• ACTIVITY: Each line below from the one containing "-9.98 | 6.58 |" through the one containing "1.34 | 1.55 |" is to be given again exactly, and no line outside that span.

• SOURCE DATA:
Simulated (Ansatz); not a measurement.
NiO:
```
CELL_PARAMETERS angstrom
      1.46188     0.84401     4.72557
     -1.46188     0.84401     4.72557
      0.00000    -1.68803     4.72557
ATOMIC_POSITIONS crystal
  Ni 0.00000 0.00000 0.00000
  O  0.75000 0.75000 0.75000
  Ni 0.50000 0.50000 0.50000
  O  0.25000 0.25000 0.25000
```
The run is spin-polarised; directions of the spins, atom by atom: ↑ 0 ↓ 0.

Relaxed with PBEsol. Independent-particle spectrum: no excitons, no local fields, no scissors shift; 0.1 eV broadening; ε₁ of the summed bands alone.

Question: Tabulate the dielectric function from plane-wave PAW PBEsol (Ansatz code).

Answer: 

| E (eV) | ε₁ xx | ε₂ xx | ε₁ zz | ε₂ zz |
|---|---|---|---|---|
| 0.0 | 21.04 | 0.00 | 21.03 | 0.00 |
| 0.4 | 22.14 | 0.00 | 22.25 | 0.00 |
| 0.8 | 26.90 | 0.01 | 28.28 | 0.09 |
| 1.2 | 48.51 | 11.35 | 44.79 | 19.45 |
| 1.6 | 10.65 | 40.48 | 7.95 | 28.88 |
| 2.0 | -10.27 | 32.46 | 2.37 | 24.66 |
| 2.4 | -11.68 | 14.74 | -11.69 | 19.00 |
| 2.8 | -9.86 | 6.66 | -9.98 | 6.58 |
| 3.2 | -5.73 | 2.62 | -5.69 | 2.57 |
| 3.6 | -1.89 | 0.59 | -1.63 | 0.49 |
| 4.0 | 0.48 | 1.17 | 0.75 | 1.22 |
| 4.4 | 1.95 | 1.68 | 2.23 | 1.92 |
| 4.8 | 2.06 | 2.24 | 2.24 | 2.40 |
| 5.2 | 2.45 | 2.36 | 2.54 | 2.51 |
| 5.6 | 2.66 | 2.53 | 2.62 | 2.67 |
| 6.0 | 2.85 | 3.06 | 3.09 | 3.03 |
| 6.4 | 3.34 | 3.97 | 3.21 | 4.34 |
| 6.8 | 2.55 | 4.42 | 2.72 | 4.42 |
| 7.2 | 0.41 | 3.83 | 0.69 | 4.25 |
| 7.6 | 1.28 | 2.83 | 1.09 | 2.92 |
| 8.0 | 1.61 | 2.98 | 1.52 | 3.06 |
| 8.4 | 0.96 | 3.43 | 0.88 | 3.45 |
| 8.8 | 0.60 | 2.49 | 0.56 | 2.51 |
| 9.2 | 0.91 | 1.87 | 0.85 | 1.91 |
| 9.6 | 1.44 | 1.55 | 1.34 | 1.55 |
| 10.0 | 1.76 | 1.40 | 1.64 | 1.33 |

• RESPONSE AREA:
| 2.8 | -9.86 | 6.66 | -9.98 | 6.58 |
| 3.2 | -5.73 | 2.62 | -5.69 | 2.57 |
| 3.6 | -1.89 | 0.59 | -1.63 | 0.49 |
| 4.0 | 0.48 | 1.17 | 0.75 | 1.22 |
| 4.4 | 1.95 | 1.68 | 2.23 | 1.92 |
| 4.8 | 2.06 | 2.24 | 2.24 | 2.40 |
| 5.2 | 2.45 | 2.36 | 2.54 | 2.51 |
| 5.6 | 2.66 | 2.53 | 2.62 | 2.67 |
| 6.0 | 2.85 | 3.06 | 3.09 | 3.03 |
| 6.4 | 3.34 | 3.97 | 3.21 | 4.34 |
| 6.8 | 2.55 | 4.42 | 2.72 | 4.42 |
| 7.2 | 0.41 | 3.83 | 0.69 | 4.25 |
| 7.6 | 1.28 | 2.83 | 1.09 | 2.92 |
| 8.0 | 1.61 | 2.98 | 1.52 | 3.06 |
| 8.4 | 0.96 | 3.43 | 0.88 | 3.45 |
| 8.8 | 0.60 | 2.49 | 0.56 | 2.51 |
| 9.2 | 0.91 | 1.87 | 0.85 | 1.91 |
| 9.6 | 1.44 | 1.55 | 1.34 | 1.55 |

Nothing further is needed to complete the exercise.